▼▼▼

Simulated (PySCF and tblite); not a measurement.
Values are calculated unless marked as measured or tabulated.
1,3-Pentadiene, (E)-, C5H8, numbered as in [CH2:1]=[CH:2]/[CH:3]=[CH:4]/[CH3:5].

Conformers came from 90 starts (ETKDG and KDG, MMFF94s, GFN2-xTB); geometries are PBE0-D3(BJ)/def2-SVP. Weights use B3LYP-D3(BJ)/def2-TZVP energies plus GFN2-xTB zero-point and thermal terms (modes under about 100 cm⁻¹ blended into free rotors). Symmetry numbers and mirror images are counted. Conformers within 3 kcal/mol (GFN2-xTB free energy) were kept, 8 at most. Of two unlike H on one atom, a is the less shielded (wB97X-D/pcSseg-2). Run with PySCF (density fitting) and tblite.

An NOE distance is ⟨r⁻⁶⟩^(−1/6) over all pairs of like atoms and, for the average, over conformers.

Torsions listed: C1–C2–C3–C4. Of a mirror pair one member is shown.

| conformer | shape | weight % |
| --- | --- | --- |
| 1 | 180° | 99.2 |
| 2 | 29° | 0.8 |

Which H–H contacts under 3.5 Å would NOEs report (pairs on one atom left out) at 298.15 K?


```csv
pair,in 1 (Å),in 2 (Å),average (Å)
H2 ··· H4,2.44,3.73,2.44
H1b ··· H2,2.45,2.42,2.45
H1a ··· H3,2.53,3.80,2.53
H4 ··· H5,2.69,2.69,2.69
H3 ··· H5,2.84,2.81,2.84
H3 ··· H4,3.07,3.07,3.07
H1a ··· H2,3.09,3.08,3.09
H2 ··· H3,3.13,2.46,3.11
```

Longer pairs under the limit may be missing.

▲▲▲

Required action:
Write out only the lines from the very start of the entries above to the line that includes "1,3-Pentadiene, (E)-, C5H8, numbered", both ends included, each one unchanged.

Written solution:
Simulated (PySCF and tblite); not a measurement.
Values are calculated unless marked as measured or tabulated.
1,3-Pentadiene, (E)-, C5H8, numbered as in [CH2:1]=[CH:2]/[CH:3]=[CH:4]/[CH3:5].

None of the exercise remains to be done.